---- MATERIAL SHOWN

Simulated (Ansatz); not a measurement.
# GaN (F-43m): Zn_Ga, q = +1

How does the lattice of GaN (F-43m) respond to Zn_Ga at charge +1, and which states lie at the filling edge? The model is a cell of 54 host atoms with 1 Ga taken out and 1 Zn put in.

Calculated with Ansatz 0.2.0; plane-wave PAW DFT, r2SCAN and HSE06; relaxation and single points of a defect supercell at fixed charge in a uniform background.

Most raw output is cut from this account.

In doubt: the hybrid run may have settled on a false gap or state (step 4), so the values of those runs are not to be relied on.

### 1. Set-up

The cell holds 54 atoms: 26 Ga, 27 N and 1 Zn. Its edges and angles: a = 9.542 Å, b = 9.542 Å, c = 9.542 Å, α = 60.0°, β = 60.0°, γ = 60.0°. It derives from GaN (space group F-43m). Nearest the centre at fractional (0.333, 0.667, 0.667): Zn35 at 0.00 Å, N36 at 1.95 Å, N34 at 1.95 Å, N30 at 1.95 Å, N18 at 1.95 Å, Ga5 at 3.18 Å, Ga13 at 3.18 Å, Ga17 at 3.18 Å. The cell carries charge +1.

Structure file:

--------

_ASSIGNMENT_:
Up to and including the line with "### 1. Set-up", please return the records exactly, beginning from their first line.

_TASK RESPONSE_:
Simulated (Ansatz); not a measurement.
# GaN (F-43m): Zn_Ga, q = +1

How does the lattice of GaN (F-43m) respond to Zn_Ga at charge +1, and which states lie at the filling edge? The model is a cell of 54 host atoms with 1 Ga taken out and 1 Zn put in.

Calculated with Ansatz 0.2.0; plane-wave PAW DFT, r2SCAN and HSE06; relaxation and single points of a defect supercell at fixed charge in a uniform background.

Most raw output is cut from this account.

In doubt: the hybrid run may have settled on a false gap or state (step 4), so the values of those runs are not to be relied on.

### 1. Set-up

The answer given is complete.